» WORK INSTRUCTION: Only one stretch of the data below is wanted: the lines from the one with "The gradient vanishes" through the one with "for electronic structure)?", repeated exactly.

» DATA RECORDS:

------------------------------------

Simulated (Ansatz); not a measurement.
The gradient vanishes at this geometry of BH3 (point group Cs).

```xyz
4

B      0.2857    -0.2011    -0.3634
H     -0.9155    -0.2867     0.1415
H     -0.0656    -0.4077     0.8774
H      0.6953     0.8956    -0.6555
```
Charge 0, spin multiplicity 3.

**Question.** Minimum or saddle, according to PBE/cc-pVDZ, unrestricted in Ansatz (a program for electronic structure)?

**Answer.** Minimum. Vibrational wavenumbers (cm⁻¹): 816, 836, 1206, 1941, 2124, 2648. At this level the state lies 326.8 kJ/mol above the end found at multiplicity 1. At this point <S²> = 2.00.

------------------------------------

» ANSWER SECTION:
The gradient vanishes at this geometry of BH3 (point group Cs).

```xyz
4

B      0.2857    -0.2011    -0.3634
H     -0.9155    -0.2867     0.1415
H     -0.0656    -0.4077     0.8774
H      0.6953     0.8956    -0.6555
```
Charge 0, spin multiplicity 3.

**Question.** Minimum or saddle, according to PBE/cc-pVDZ, unrestricted in Ansatz (a program for electronic structure)?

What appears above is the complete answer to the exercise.